Entries shown:
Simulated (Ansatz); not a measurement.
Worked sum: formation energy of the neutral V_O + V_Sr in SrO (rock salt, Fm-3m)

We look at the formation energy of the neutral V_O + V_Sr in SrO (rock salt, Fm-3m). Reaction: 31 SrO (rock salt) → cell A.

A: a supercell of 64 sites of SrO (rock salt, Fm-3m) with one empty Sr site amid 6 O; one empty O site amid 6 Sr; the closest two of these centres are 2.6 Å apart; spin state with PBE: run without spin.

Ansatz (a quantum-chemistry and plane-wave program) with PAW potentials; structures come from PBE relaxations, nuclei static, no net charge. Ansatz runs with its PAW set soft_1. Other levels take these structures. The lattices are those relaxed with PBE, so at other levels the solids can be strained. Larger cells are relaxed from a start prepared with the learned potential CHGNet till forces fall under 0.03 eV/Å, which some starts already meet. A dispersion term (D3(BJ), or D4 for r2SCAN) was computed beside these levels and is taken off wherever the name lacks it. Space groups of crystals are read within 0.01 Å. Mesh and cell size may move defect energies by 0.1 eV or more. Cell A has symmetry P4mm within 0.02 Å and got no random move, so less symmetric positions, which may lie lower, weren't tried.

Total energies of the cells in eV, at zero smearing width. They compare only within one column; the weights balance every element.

Brief:
Extract the first line above and each line after it up to and including the one with "Ansatz (a quantum-chemistry", please, exactly and with nothing else.

Written answer:
Simulated (Ansatz); not a measurement.
Worked sum: formation energy of the neutral V_O + V_Sr in SrO (rock salt, Fm-3m)

We look at the formation energy of the neutral V_O + V_Sr in SrO (rock salt, Fm-3m). Reaction: 31 SrO (rock salt) → cell A.

A: a supercell of 64 sites of SrO (rock salt, Fm-3m) with one empty Sr site amid 6 O; one empty O site amid 6 Sr; the closest two of these centres are 2.6 Å apart; spin state with PBE: run without spin.

Ansatz (a quantum-chemistry and plane-wave program) with PAW potentials; structures come from PBE relaxations, nuclei static, no net charge. Ansatz runs with its PAW set soft_1. Other levels take these structures. The lattices are those relaxed with PBE, so at other levels the solids can be strained. Larger cells are relaxed from a start prepared with the learned potential CHGNet till forces fall under 0.03 eV/Å, which some starts already meet. A dispersion term (D3(BJ), or D4 for r2SCAN) was computed beside these levels and is taken off wherever the name lacks it. Space groups of crystals are read within 0.01 Å. Mesh and cell size may move defect energies by 0.1 eV or more. Cell A has symmetry P4mm within 0.02 Å and got no random move, so less symmetric positions, which may lie lower, weren't tried.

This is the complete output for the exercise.